## Required action
The whole listing needs to be returned exactly as it appears.

## Dataset
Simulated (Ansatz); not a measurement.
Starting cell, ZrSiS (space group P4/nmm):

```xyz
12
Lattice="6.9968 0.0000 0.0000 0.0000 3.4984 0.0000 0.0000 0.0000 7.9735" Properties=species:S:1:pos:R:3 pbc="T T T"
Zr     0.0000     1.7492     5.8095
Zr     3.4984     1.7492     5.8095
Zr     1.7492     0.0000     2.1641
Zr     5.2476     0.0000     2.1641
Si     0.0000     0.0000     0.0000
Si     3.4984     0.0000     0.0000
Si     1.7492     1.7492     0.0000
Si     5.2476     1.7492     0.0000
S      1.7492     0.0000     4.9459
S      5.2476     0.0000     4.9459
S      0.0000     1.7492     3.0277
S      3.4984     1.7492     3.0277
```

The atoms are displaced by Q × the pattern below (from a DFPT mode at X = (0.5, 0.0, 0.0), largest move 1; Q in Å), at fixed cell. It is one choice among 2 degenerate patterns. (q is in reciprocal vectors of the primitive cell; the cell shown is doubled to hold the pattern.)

## Written reply
Simulated (Ansatz); not a measurement.
Starting cell, ZrSiS (space group P4/nmm):

```xyz
12
Lattice="6.9968 0.0000 0.0000 0.0000 3.4984 0.0000 0.0000 0.0000 7.9735" Properties=species:S:1:pos:R:3 pbc="T T T"
Zr     0.0000     1.7492     5.8095
Zr     3.4984     1.7492     5.8095
Zr     1.7492     0.0000     2.1641
Zr     5.2476     0.0000     2.1641
Si     0.0000     0.0000     0.0000
Si     3.4984     0.0000     0.0000
Si     1.7492     1.7492     0.0000
Si     5.2476     1.7492     0.0000
S      1.7492     0.0000     4.9459
S      5.2476     0.0000     4.9459
S      0.0000     1.7492     3.0277
S      3.4984     1.7492     3.0277
```

The atoms are displaced by Q × the pattern below (from a DFPT mode at X = (0.5, 0.0, 0.0), largest move 1; Q in Å), at fixed cell. It is one choice among 2 degenerate patterns. (q is in reciprocal vectors of the primitive cell; the cell shown is doubled to hold the pattern.)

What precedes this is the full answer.